» **BRIEF**:
Only the lines below starting at the one containing "- Occupations: gaussian, width 0.1 eV" and ending at the one containing "Pressure | 0.0 GPa |" belong in the answer, each copied exactly.

» **DATASET ENTRIES**:
>>>>
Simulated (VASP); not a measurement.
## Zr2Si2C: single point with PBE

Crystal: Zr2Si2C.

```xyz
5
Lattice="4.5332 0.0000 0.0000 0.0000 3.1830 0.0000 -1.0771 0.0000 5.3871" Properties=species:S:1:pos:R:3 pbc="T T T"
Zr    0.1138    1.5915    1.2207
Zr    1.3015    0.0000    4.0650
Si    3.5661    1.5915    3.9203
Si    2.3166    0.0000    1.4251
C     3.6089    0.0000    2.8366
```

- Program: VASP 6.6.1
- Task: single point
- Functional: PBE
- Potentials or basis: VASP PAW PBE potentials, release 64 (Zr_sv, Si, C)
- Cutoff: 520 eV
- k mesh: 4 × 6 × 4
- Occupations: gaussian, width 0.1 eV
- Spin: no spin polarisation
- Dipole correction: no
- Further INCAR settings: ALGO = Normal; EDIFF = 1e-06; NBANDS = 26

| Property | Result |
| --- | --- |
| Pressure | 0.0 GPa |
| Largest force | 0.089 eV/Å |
<<<<

» **EXPECTED ANSWER**:
- Occupations: gaussian, width 0.1 eV
- Spin: no spin polarisation
- Dipole correction: no
- Further INCAR settings: ALGO = Normal; EDIFF = 1e-06; NBANDS = 26

| Property | Result |
| --- | --- |
| Pressure | 0.0 GPa |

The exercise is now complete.